________________________

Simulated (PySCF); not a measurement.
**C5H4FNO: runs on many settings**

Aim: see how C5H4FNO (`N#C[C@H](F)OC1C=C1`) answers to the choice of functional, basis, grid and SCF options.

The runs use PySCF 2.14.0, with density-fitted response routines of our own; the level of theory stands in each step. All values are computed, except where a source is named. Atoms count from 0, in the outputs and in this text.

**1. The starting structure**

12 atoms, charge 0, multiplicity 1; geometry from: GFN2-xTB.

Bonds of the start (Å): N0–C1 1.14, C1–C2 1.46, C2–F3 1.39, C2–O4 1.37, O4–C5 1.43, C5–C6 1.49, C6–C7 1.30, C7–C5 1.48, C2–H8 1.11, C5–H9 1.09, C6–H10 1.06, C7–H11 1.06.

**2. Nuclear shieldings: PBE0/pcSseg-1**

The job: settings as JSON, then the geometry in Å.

________________________

_Work order_
Repeat the material word for word, with no line missing.

_Answer space_
Simulated (PySCF); not a measurement.
**C5H4FNO: runs on many settings**

Aim: see how C5H4FNO (`N#C[C@H](F)OC1C=C1`) answers to the choice of functional, basis, grid and SCF options.

The runs use PySCF 2.14.0, with density-fitted response routines of our own; the level of theory stands in each step. All values are computed, except where a source is named. Atoms count from 0, in the outputs and in this text.

**1. The starting structure**

12 atoms, charge 0, multiplicity 1; geometry from: GFN2-xTB.

Bonds of the start (Å): N0–C1 1.14, C1–C2 1.46, C2–F3 1.39, C2–O4 1.37, O4–C5 1.43, C5–C6 1.49, C6–C7 1.30, C7–C5 1.48, C2–H8 1.11, C5–H9 1.09, C6–H10 1.06, C7–H11 1.06.

**2. Nuclear shieldings: PBE0/pcSseg-1**

The job: settings as JSON, then the geometry in Å.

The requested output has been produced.